:: ACTION ITEM ::
Here the job is to return only the lines of the material, exactly, from the first one to the line with "The structure is".

***** ENTRIES PROVIDED

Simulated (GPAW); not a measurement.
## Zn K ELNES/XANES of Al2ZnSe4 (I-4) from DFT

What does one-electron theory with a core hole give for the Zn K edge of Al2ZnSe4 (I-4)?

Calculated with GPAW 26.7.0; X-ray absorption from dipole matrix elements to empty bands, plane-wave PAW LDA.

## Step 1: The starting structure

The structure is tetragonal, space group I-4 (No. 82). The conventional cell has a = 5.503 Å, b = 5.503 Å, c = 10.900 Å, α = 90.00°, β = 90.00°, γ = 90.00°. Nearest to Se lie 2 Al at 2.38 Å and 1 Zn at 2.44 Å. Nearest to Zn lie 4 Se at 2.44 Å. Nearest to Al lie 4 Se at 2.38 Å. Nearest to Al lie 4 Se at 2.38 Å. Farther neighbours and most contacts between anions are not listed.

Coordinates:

**********

:: WRITTEN REPLY ::
Simulated (GPAW); not a measurement.
## Zn K ELNES/XANES of Al2ZnSe4 (I-4) from DFT

What does one-electron theory with a core hole give for the Zn K edge of Al2ZnSe4 (I-4)?

Calculated with GPAW 26.7.0; X-ray absorption from dipole matrix elements to empty bands, plane-wave PAW LDA.

## Step 1: The starting structure

The structure is tetragonal, space group I-4 (No. 82). The conventional cell has a = 5.503 Å, b = 5.503 Å, c = 10.900 Å, α = 90.00°, β = 90.00°, γ = 90.00°. Nearest to Se lie 2 Al at 2.38 Å and 1 Zn at 2.44 Å. Nearest to Zn lie 4 Se at 2.44 Å. Nearest to Al lie 4 Se at 2.38 Å. Nearest to Al lie 4 Se at 2.38 Å. Farther neighbours and most contacts between anions are not listed.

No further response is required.